[Work item] Output only the lines below from the one containing "The 4f electrons" to the one containing "The pressure is its mean diagonal, 8.59 GPa.", exactly as written, both ends kept.

-------

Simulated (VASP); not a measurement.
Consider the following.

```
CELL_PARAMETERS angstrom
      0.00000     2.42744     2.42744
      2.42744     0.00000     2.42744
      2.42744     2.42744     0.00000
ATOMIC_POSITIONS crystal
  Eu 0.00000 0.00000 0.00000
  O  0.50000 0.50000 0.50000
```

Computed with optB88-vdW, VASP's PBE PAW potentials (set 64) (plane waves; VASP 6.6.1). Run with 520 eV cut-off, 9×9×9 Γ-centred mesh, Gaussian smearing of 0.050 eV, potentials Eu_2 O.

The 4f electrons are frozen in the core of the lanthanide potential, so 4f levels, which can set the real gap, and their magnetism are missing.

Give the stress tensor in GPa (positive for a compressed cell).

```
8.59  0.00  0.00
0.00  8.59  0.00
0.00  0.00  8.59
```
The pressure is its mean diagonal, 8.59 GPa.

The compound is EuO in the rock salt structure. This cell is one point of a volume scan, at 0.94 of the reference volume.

-------

[Written reply]
The 4f electrons are frozen in the core of the lanthanide potential, so 4f levels, which can set the real gap, and their magnetism are missing.

Give the stress tensor in GPa (positive for a compressed cell).

```
8.59  0.00  0.00
0.00  8.59  0.00
0.00  0.00  8.59
```
The pressure is its mean diagonal, 8.59 GPa.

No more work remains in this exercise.